-- WORK INSTRUCTION --
Print the listing in full, keeping every line exactly as it is.

BEGIN

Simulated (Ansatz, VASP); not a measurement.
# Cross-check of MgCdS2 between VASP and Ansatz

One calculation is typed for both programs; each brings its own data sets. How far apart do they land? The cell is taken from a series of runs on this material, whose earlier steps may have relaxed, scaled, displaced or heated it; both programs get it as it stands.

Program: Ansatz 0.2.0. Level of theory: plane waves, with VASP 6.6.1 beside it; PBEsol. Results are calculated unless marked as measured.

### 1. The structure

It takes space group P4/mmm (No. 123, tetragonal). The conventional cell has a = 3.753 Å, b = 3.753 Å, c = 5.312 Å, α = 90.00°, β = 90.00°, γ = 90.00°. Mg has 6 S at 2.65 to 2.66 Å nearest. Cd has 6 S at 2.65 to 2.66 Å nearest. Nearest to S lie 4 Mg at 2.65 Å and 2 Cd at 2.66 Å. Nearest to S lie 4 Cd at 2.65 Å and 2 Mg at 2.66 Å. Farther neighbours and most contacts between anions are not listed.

END

-- ANSWER AREA --
Simulated (Ansatz, VASP); not a measurement.
# Cross-check of MgCdS2 between VASP and Ansatz

One calculation is typed for both programs; each brings its own data sets. How far apart do they land? The cell is taken from a series of runs on this material, whose earlier steps may have relaxed, scaled, displaced or heated it; both programs get it as it stands.

Program: Ansatz 0.2.0. Level of theory: plane waves, with VASP 6.6.1 beside it; PBEsol. Results are calculated unless marked as measured.

### 1. The structure

It takes space group P4/mmm (No. 123, tetragonal). The conventional cell has a = 3.753 Å, b = 3.753 Å, c = 5.312 Å, α = 90.00°, β = 90.00°, γ = 90.00°. Mg has 6 S at 2.65 to 2.66 Å nearest. Cd has 6 S at 2.65 to 2.66 Å nearest. Nearest to S lie 4 Mg at 2.65 Å and 2 Cd at 2.66 Å. Nearest to S lie 4 Cd at 2.65 Å and 2 Mg at 2.66 Å. Farther neighbours and most contacts between anions are not listed.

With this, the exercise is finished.